•••••

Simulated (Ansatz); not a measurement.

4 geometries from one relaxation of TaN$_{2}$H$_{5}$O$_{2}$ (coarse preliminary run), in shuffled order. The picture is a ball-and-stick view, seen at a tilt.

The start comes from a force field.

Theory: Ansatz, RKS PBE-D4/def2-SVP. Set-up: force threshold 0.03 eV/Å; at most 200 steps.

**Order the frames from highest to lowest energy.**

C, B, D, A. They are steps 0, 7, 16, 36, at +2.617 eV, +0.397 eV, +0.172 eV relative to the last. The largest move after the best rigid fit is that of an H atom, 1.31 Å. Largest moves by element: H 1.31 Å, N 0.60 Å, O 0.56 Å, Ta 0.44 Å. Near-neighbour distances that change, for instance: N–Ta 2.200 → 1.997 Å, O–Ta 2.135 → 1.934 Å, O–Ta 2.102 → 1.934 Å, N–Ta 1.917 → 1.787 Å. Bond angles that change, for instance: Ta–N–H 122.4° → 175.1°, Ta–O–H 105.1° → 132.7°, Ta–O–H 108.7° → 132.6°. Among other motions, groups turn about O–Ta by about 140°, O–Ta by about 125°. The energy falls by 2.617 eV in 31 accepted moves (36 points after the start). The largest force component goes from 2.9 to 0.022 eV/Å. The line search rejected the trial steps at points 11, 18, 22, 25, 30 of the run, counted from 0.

•••••

- **ACTION ITEM**:
Using only the entries above, output the line with "4 geometries from", the line with "Theory: Ansatz, RKS", and all lines between them, exactly as they stand.

- **RESPONSE AREA**:
4 geometries from one relaxation of TaN$_{2}$H$_{5}$O$_{2}$ (coarse preliminary run), in shuffled order. The picture is a ball-and-stick view, seen at a tilt.

The start comes from a force field.

Theory: Ansatz, RKS PBE-D4/def2-SVP. Set-up: force threshold 0.03 eV/Å; at most 200 steps.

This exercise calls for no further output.